Extracted information:
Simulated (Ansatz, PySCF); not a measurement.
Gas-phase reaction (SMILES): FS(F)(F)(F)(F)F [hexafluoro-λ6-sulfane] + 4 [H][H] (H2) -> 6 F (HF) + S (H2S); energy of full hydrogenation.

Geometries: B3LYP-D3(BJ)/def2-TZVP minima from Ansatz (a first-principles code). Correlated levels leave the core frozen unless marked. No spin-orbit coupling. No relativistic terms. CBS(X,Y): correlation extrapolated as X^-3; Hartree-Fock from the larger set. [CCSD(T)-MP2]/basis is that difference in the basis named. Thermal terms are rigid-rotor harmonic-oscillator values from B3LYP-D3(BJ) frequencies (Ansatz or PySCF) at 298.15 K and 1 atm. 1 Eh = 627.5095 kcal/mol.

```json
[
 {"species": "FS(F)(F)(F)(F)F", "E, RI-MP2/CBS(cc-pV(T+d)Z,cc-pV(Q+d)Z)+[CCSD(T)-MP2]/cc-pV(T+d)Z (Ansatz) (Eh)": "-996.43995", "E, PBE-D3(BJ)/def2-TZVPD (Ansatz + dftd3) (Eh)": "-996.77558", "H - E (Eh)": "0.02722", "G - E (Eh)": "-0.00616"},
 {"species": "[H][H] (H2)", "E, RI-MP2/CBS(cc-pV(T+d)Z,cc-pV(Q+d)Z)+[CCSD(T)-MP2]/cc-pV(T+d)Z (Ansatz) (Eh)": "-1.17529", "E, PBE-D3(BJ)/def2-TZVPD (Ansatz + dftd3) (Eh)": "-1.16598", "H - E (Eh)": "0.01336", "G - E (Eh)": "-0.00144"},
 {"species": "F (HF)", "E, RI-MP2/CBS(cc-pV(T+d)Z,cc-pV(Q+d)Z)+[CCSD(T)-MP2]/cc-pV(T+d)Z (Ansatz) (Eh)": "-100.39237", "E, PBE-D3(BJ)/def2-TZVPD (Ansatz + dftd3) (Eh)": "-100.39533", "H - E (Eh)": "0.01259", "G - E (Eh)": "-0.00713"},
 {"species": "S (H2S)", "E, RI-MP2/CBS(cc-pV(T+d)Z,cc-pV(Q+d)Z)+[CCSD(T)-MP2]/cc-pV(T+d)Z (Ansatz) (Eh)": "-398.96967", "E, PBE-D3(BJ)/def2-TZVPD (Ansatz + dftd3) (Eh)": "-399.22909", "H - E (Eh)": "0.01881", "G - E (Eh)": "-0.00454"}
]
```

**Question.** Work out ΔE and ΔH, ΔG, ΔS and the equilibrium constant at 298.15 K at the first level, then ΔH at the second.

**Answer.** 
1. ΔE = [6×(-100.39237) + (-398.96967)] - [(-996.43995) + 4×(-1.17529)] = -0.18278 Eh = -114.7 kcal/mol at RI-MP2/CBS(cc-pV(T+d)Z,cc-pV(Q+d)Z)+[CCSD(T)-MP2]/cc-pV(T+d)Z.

Activity: Write out a verbatim copy of the data, beginning with its first line and ending with the line that contains "Gas-phase reaction (SMILES): FS(F)(F)(F)(F)F".

Your solution:
Simulated (Ansatz, PySCF); not a measurement.
Gas-phase reaction (SMILES): FS(F)(F)(F)(F)F [hexafluoro-λ6-sulfane] + 4 [H][H] (H2) -> 6 F (HF) + S (H2S); energy of full hydrogenation.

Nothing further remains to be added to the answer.